Required action:
Word for word, set down the entries that follow.

Information:
-----

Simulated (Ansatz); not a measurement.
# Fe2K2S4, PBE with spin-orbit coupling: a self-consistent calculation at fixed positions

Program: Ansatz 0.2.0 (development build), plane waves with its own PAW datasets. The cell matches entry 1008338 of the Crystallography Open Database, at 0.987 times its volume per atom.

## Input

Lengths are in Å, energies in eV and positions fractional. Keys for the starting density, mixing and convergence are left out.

-----

Solution:
Simulated (Ansatz); not a measurement.
# Fe2K2S4, PBE with spin-orbit coupling: a self-consistent calculation at fixed positions

Program: Ansatz 0.2.0 (development build), plane waves with its own PAW datasets. The cell matches entry 1008338 of the Crystallography Open Database, at 0.987 times its volume per atom.

## Input

Lengths are in Å, energies in eV and positions fractional. Keys for the starting density, mixing and convergence are left out.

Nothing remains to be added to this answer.